------ Data section

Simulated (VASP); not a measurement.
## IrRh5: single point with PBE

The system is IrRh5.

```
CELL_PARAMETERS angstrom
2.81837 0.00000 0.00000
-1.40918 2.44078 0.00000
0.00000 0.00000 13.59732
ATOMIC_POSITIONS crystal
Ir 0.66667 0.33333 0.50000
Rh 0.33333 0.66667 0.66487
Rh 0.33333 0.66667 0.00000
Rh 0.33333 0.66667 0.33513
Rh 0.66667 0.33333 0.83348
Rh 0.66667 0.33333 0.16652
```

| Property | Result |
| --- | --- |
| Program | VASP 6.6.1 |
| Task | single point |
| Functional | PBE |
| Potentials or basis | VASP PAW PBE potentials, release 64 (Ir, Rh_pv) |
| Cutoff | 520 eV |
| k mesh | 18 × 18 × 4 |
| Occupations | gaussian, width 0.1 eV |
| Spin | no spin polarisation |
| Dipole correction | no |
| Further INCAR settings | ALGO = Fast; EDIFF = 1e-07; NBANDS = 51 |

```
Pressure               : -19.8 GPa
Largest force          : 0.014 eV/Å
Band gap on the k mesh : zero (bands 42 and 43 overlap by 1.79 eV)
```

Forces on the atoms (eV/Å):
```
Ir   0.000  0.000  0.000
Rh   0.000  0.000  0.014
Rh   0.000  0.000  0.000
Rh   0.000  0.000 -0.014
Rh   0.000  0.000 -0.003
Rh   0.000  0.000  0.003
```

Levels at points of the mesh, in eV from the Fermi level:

------------

Retype only the lines above between the line with "The system is IrRh5." and the line with "18 × 18 × 4 |", counting those two lines as well, and keep every character as it is.

The system is IrRh5.

```
CELL_PARAMETERS angstrom
2.81837 0.00000 0.00000
-1.40918 2.44078 0.00000
0.00000 0.00000 13.59732
ATOMIC_POSITIONS crystal
Ir 0.66667 0.33333 0.50000
Rh 0.33333 0.66667 0.66487
Rh 0.33333 0.66667 0.00000
Rh 0.33333 0.66667 0.33513
Rh 0.66667 0.33333 0.83348
Rh 0.66667 0.33333 0.16652
```

| Property | Result |
| --- | --- |
| Program | VASP 6.6.1 |
| Task | single point |
| Functional | PBE |
| Potentials or basis | VASP PAW PBE potentials, release 64 (Ir, Rh_pv) |
| Cutoff | 520 eV |
| k mesh | 18 × 18 × 4 |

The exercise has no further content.